◆ Action item
From the first line of the data through the line containing "Potentials or basis: VASP", return each line exactly.

[[ Data open ]]

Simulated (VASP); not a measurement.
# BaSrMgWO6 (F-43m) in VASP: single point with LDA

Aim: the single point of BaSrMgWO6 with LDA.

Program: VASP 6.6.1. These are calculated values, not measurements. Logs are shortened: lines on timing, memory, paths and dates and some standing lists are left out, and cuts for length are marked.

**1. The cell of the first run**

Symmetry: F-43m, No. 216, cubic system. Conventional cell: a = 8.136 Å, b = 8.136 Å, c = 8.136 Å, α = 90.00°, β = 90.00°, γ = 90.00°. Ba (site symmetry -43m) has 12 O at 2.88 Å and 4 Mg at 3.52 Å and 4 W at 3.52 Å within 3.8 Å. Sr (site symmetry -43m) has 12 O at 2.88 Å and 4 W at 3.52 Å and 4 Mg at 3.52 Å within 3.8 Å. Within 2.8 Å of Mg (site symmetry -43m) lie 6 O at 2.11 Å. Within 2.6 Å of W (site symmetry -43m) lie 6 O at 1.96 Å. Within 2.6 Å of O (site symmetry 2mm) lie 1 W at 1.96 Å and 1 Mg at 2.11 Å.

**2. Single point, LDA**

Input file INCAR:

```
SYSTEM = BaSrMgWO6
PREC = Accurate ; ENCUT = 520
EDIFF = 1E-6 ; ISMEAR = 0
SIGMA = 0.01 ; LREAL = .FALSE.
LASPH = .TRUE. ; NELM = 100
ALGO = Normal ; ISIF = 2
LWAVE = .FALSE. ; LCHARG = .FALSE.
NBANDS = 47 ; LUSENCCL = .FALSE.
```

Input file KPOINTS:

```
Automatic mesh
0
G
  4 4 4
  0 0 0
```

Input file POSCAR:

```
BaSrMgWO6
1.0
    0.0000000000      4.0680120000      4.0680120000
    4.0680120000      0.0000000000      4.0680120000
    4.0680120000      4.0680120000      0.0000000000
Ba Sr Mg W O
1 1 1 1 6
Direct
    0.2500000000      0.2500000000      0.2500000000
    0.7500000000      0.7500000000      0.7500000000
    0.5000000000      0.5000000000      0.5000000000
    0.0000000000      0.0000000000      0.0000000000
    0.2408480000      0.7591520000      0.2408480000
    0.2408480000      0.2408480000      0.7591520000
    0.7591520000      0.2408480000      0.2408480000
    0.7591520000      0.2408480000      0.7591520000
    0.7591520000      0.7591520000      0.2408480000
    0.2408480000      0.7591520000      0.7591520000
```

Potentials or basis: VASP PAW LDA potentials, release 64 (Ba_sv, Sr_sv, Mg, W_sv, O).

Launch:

[[ Data closed ]]

◆ Written response
Simulated (VASP); not a measurement.
# BaSrMgWO6 (F-43m) in VASP: single point with LDA

Aim: the single point of BaSrMgWO6 with LDA.

Program: VASP 6.6.1. These are calculated values, not measurements. Logs are shortened: lines on timing, memory, paths and dates and some standing lists are left out, and cuts for length are marked.

**1. The cell of the first run**

Symmetry: F-43m, No. 216, cubic system. Conventional cell: a = 8.136 Å, b = 8.136 Å, c = 8.136 Å, α = 90.00°, β = 90.00°, γ = 90.00°. Ba (site symmetry -43m) has 12 O at 2.88 Å and 4 Mg at 3.52 Å and 4 W at 3.52 Å within 3.8 Å. Sr (site symmetry -43m) has 12 O at 2.88 Å and 4 W at 3.52 Å and 4 Mg at 3.52 Å within 3.8 Å. Within 2.8 Å of Mg (site symmetry -43m) lie 6 O at 2.11 Å. Within 2.6 Å of W (site symmetry -43m) lie 6 O at 1.96 Å. Within 2.6 Å of O (site symmetry 2mm) lie 1 W at 1.96 Å and 1 Mg at 2.11 Å.

**2. Single point, LDA**

Input file INCAR:

```
SYSTEM = BaSrMgWO6
PREC = Accurate ; ENCUT = 520
EDIFF = 1E-6 ; ISMEAR = 0
SIGMA = 0.01 ; LREAL = .FALSE.
LASPH = .TRUE. ; NELM = 100
ALGO = Normal ; ISIF = 2
LWAVE = .FALSE. ; LCHARG = .FALSE.
NBANDS = 47 ; LUSENCCL = .FALSE.
```

Input file KPOINTS:

```
Automatic mesh
0
G
  4 4 4
  0 0 0
```

Input file POSCAR:

```
BaSrMgWO6
1.0
    0.0000000000      4.0680120000      4.0680120000
    4.0680120000      0.0000000000      4.0680120000
    4.0680120000      4.0680120000      0.0000000000
Ba Sr Mg W O
1 1 1 1 6
Direct
    0.2500000000      0.2500000000      0.2500000000
    0.7500000000      0.7500000000      0.7500000000
    0.5000000000      0.5000000000      0.5000000000
    0.0000000000      0.0000000000      0.0000000000
    0.2408480000      0.7591520000      0.2408480000
    0.2408480000      0.2408480000      0.7591520000
    0.7591520000      0.2408480000      0.2408480000
    0.7591520000      0.2408480000      0.7591520000
    0.7591520000      0.7591520000      0.2408480000
    0.2408480000      0.7591520000      0.7591520000
```

Potentials or basis: VASP PAW LDA potentials, release 64 (Ba_sv, Sr_sv, Mg, W_sv, O).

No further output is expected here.